[Start of section]
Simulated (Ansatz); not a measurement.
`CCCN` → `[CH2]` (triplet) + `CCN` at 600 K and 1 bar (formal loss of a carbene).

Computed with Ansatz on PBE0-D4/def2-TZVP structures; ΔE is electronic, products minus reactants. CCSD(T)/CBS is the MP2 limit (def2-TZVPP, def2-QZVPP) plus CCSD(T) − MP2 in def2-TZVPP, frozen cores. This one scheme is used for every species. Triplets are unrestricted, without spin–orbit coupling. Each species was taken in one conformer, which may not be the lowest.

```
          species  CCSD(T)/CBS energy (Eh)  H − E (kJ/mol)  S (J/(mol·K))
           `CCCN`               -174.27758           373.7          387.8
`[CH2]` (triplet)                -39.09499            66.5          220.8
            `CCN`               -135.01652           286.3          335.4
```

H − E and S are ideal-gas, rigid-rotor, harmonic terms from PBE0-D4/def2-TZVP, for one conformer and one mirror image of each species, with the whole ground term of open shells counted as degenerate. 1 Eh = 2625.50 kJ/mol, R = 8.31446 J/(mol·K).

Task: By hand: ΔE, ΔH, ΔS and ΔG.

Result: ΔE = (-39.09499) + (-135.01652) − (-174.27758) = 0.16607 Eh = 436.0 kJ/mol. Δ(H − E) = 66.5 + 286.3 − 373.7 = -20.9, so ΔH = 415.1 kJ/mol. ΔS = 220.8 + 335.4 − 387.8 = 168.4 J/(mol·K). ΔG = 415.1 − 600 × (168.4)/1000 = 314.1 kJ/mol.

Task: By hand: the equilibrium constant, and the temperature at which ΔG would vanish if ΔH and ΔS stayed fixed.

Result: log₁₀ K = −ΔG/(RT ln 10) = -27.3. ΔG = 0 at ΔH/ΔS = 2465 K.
[End of section]

Assigned task:
Transcribe every line of the records, keeping each one exact.

Task result:
Simulated (Ansatz); not a measurement.
`CCCN` → `[CH2]` (triplet) + `CCN` at 600 K and 1 bar (formal loss of a carbene).

Computed with Ansatz on PBE0-D4/def2-TZVP structures; ΔE is electronic, products minus reactants. CCSD(T)/CBS is the MP2 limit (def2-TZVPP, def2-QZVPP) plus CCSD(T) − MP2 in def2-TZVPP, frozen cores. This one scheme is used for every species. Triplets are unrestricted, without spin–orbit coupling. Each species was taken in one conformer, which may not be the lowest.

```
          species  CCSD(T)/CBS energy (Eh)  H − E (kJ/mol)  S (J/(mol·K))
           `CCCN`               -174.27758           373.7          387.8
`[CH2]` (triplet)                -39.09499            66.5          220.8
            `CCN`               -135.01652           286.3          335.4
```

H − E and S are ideal-gas, rigid-rotor, harmonic terms from PBE0-D4/def2-TZVP, for one conformer and one mirror image of each species, with the whole ground term of open shells counted as degenerate. 1 Eh = 2625.50 kJ/mol, R = 8.31446 J/(mol·K).

Task: By hand: ΔE, ΔH, ΔS and ΔG.

Result: ΔE = (-39.09499) + (-135.01652) − (-174.27758) = 0.16607 Eh = 436.0 kJ/mol. Δ(H − E) = 66.5 + 286.3 − 373.7 = -20.9, so ΔH = 415.1 kJ/mol. ΔS = 220.8 + 335.4 − 387.8 = 168.4 J/(mol·K). ΔG = 415.1 − 600 × (168.4)/1000 = 314.1 kJ/mol.

Task: By hand: the equilibrium constant, and the temperature at which ΔG would vanish if ΔH and ΔS stayed fixed.

Result: log₁₀ K = −ΔG/(RT ln 10) = -27.3. ΔG = 0 at ΔH/ΔS = 2465 K.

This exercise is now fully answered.